**ACTIVITY**.
After the line containing "Relaxation of a", write nothing more; before it, reproduce every line of the material below exactly, starting with the first.

**LISTED ENTRIES**.
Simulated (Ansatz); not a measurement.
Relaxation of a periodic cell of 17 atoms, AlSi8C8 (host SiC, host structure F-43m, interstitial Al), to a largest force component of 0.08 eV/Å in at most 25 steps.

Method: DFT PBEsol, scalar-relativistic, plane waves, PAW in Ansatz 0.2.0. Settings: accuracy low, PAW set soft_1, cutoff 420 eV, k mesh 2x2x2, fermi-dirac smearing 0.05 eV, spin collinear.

**EXERCISE ANSWER**.
Simulated (Ansatz); not a measurement.
Relaxation of a periodic cell of 17 atoms, AlSi8C8 (host SiC, host structure F-43m, interstitial Al), to a largest force component of 0.08 eV/Å in at most 25 steps.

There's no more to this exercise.